## Requirement
Each line of the data below from the one holding "# BN (F-43m): optical" to the one holding "1032.00 | 0.00 |", inclusive, is to be reproduced exactly; no other line belongs in the answer.

## Excerpted records
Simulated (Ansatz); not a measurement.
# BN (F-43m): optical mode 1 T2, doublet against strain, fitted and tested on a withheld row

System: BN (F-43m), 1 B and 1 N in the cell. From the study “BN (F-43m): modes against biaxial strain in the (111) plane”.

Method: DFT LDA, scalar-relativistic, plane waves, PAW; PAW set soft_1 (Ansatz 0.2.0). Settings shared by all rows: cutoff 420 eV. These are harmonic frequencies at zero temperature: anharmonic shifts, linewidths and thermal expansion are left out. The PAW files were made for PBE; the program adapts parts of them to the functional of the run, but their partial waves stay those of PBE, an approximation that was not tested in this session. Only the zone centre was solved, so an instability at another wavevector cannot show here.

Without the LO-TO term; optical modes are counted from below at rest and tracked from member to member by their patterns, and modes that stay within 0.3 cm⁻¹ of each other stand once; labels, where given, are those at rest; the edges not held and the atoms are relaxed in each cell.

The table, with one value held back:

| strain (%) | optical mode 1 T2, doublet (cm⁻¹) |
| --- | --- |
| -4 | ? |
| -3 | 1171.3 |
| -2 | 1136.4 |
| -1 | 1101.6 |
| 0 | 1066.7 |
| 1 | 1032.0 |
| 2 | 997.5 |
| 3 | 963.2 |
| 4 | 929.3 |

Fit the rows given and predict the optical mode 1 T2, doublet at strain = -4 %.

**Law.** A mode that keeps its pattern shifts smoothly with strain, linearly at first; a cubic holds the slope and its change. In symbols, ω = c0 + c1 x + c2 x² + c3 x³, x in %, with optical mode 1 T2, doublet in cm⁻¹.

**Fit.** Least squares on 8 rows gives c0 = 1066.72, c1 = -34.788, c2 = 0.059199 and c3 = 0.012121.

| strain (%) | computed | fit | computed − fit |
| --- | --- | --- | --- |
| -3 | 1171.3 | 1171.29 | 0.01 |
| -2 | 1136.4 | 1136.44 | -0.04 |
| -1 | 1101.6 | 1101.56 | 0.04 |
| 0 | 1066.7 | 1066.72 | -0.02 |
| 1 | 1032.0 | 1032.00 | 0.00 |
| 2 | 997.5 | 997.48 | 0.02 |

## Exercise output
# BN (F-43m): optical mode 1 T2, doublet against strain, fitted and tested on a withheld row

System: BN (F-43m), 1 B and 1 N in the cell. From the study “BN (F-43m): modes against biaxial strain in the (111) plane”.

Method: DFT LDA, scalar-relativistic, plane waves, PAW; PAW set soft_1 (Ansatz 0.2.0). Settings shared by all rows: cutoff 420 eV. These are harmonic frequencies at zero temperature: anharmonic shifts, linewidths and thermal expansion are left out. The PAW files were made for PBE; the program adapts parts of them to the functional of the run, but their partial waves stay those of PBE, an approximation that was not tested in this session. Only the zone centre was solved, so an instability at another wavevector cannot show here.

Without the LO-TO term; optical modes are counted from below at rest and tracked from member to member by their patterns, and modes that stay within 0.3 cm⁻¹ of each other stand once; labels, where given, are those at rest; the edges not held and the atoms are relaxed in each cell.

The table, with one value held back:

| strain (%) | optical mode 1 T2, doublet (cm⁻¹) |
| --- | --- |
| -4 | ? |
| -3 | 1171.3 |
| -2 | 1136.4 |
| -1 | 1101.6 |
| 0 | 1066.7 |
| 1 | 1032.0 |
| 2 | 997.5 |
| 3 | 963.2 |
| 4 | 929.3 |

Fit the rows given and predict the optical mode 1 T2, doublet at strain = -4 %.

**Law.** A mode that keeps its pattern shifts smoothly with strain, linearly at first; a cubic holds the slope and its change. In symbols, ω = c0 + c1 x + c2 x² + c3 x³, x in %, with optical mode 1 T2, doublet in cm⁻¹.

**Fit.** Least squares on 8 rows gives c0 = 1066.72, c1 = -34.788, c2 = 0.059199 and c3 = 0.012121.

| strain (%) | computed | fit | computed − fit |
| --- | --- | --- | --- |
| -3 | 1171.3 | 1171.29 | 0.01 |
| -2 | 1136.4 | 1136.44 | -0.04 |
| -1 | 1101.6 | 1101.56 | 0.04 |
| 0 | 1066.7 | 1066.72 | -0.02 |
| 1 | 1032.0 | 1032.00 | 0.00 |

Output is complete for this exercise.